▶ _PROVIDED RECORDS_:
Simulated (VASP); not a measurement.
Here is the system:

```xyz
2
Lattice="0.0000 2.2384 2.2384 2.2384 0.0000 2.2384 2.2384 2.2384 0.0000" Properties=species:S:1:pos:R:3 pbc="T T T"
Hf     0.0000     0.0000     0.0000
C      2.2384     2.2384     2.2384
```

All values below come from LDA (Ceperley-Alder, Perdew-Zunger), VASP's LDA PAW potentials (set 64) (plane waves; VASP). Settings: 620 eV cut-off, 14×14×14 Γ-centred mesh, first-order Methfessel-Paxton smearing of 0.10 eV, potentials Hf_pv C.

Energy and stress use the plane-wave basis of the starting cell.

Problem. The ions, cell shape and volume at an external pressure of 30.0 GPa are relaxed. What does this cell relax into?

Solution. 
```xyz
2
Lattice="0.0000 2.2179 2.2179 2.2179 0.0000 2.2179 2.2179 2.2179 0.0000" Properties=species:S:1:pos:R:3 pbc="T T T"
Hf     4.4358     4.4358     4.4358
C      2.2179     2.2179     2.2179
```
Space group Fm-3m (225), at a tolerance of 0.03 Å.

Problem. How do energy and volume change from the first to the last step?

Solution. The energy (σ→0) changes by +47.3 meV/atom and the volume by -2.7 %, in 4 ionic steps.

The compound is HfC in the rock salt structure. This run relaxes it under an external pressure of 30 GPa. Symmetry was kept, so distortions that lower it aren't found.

▶ _WORK ORDER_: Starting with the first line of the entries, transcribe every line up to and including the one with "Solution. The energy".

▶ _TASK RESPONSE_:
Simulated (VASP); not a measurement.
Here is the system:

```xyz
2
Lattice="0.0000 2.2384 2.2384 2.2384 0.0000 2.2384 2.2384 2.2384 0.0000" Properties=species:S:1:pos:R:3 pbc="T T T"
Hf     0.0000     0.0000     0.0000
C      2.2384     2.2384     2.2384
```

All values below come from LDA (Ceperley-Alder, Perdew-Zunger), VASP's LDA PAW potentials (set 64) (plane waves; VASP). Settings: 620 eV cut-off, 14×14×14 Γ-centred mesh, first-order Methfessel-Paxton smearing of 0.10 eV, potentials Hf_pv C.

Energy and stress use the plane-wave basis of the starting cell.

Problem. The ions, cell shape and volume at an external pressure of 30.0 GPa are relaxed. What does this cell relax into?

Solution. 
```xyz
2
Lattice="0.0000 2.2179 2.2179 2.2179 0.0000 2.2179 2.2179 2.2179 0.0000" Properties=species:S:1:pos:R:3 pbc="T T T"
Hf     4.4358     4.4358     4.4358
C      2.2179     2.2179     2.2179
```
Space group Fm-3m (225), at a tolerance of 0.03 Å.

Problem. How do energy and volume change from the first to the last step?

Solution. The energy (σ→0) changes by +47.3 meV/atom and the volume by -2.7 %, in 4 ionic steps.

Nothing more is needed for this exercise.